= Beginning of Section =
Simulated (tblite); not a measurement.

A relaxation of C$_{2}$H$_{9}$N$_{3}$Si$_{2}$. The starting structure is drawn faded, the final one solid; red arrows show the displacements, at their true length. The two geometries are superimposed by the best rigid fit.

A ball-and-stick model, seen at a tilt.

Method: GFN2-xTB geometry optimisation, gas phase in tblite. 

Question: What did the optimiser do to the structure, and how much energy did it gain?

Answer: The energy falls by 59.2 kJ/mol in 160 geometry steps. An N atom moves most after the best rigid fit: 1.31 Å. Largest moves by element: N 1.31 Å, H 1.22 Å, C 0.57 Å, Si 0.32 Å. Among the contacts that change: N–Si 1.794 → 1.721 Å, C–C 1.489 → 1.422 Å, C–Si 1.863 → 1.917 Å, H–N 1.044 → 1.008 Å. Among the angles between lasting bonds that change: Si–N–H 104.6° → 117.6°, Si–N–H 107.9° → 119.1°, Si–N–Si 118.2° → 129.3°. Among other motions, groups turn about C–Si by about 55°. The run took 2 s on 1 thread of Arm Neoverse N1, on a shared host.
= End of Section =

▶ _ACTION ITEM_:
Which lines belong in the answer? Exactly those from the first line of the entries through the line holding "Question: What did", inclusive, copied unchanged.

▶ _EXERCISE RESPONSE_:
Simulated (tblite); not a measurement.

A relaxation of C$_{2}$H$_{9}$N$_{3}$Si$_{2}$. The starting structure is drawn faded, the final one solid; red arrows show the displacements, at their true length. The two geometries are superimposed by the best rigid fit.

A ball-and-stick model, seen at a tilt.

Method: GFN2-xTB geometry optimisation, gas phase in tblite. 

Question: What did the optimiser do to the structure, and how much energy did it gain?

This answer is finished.